Write out exactly the lines from the start of the entries through the one that contains "and its energy.", including both.

RAW DATA: Begin
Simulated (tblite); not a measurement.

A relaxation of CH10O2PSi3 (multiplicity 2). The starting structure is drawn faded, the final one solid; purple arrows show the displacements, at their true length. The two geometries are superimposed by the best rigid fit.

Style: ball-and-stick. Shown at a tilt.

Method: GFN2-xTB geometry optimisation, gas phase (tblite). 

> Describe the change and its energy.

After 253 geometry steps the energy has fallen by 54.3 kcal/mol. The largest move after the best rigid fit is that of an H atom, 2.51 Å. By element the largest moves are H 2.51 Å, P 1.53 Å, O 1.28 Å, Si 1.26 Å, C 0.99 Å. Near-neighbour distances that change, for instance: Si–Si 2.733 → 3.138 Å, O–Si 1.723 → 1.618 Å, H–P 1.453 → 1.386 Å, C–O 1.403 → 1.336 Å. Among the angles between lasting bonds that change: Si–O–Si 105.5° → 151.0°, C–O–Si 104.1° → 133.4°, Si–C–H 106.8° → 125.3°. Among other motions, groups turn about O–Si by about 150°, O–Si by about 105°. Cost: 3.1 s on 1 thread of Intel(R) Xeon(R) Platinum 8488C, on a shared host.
RAW DATA: End

RESPONSE -
Simulated (tblite); not a measurement.

A relaxation of CH10O2PSi3 (multiplicity 2). The starting structure is drawn faded, the final one solid; purple arrows show the displacements, at their true length. The two geometries are superimposed by the best rigid fit.

Style: ball-and-stick. Shown at a tilt.

Method: GFN2-xTB geometry optimisation, gas phase (tblite). 

> Describe the change and its energy.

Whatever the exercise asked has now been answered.